# Work request:
From top to bottom, write out the listing exactly.

# Data for analysis:
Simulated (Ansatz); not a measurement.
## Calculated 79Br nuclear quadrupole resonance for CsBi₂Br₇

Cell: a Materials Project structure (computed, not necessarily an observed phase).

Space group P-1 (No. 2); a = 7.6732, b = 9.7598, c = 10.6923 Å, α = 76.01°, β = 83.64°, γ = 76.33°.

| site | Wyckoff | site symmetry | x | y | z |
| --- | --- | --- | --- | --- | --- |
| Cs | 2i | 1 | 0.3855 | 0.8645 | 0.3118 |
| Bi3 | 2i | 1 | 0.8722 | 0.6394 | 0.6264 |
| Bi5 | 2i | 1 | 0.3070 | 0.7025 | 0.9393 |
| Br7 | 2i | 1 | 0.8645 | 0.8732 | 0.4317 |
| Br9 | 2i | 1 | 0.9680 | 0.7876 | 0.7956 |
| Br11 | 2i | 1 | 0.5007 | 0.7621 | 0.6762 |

# Exercise answer:
Simulated (Ansatz); not a measurement.
## Calculated 79Br nuclear quadrupole resonance for CsBi₂Br₇

Cell: a Materials Project structure (computed, not necessarily an observed phase).

Space group P-1 (No. 2); a = 7.6732, b = 9.7598, c = 10.6923 Å, α = 76.01°, β = 83.64°, γ = 76.33°.

| site | Wyckoff | site symmetry | x | y | z |
| --- | --- | --- | --- | --- | --- |
| Cs | 2i | 1 | 0.3855 | 0.8645 | 0.3118 |
| Bi3 | 2i | 1 | 0.8722 | 0.6394 | 0.6264 |
| Bi5 | 2i | 1 | 0.3070 | 0.7025 | 0.9393 |
| Br7 | 2i | 1 | 0.8645 | 0.8732 | 0.4317 |
| Br9 | 2i | 1 | 0.9680 | 0.7876 | 0.7956 |
| Br11 | 2i | 1 | 0.5007 | 0.7621 | 0.6762 |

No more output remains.